Assigned task:
The expected output is every entry, copied exactly.

Data provided:
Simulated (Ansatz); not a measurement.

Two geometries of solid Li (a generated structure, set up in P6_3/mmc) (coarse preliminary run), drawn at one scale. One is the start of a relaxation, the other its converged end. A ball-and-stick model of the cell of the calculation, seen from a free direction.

Your response:
Simulated (Ansatz); not a measurement.

Two geometries of solid Li (a generated structure, set up in P6_3/mmc) (coarse preliminary run), drawn at one scale. One is the start of a relaxation, the other its converged end. A ball-and-stick model of the cell of the calculation, seen from a free direction.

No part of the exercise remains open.